**Action item**:
In the listing below, repeat exactly every line from the first through the line containing "# Ru2Sb4, HSE06: a", with nothing else.

**The data**:
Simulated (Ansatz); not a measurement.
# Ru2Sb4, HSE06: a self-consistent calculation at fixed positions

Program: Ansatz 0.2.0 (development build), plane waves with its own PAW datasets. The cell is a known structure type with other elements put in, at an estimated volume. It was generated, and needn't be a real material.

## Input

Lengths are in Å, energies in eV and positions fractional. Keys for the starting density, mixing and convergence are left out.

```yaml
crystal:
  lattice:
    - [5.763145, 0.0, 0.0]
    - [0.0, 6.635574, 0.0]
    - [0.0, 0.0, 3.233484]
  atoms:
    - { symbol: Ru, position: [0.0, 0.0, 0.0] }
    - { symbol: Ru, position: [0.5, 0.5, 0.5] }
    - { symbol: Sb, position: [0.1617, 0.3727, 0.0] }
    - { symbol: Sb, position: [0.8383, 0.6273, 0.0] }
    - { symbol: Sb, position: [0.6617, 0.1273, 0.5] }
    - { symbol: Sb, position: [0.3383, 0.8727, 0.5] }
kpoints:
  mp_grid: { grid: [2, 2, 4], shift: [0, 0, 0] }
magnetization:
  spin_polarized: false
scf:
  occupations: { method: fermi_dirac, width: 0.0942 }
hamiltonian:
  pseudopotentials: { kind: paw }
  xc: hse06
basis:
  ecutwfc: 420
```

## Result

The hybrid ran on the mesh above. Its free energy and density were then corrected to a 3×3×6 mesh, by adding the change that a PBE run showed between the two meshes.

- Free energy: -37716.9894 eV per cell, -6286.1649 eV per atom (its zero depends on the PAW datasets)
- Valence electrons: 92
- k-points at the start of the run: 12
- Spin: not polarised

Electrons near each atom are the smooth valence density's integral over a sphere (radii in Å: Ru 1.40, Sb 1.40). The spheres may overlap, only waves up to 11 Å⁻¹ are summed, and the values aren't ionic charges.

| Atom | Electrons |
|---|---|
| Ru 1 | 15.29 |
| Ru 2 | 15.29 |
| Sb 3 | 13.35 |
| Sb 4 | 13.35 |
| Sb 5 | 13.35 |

**Task output**:
Simulated (Ansatz); not a measurement.
# Ru2Sb4, HSE06: a self-consistent calculation at fixed positions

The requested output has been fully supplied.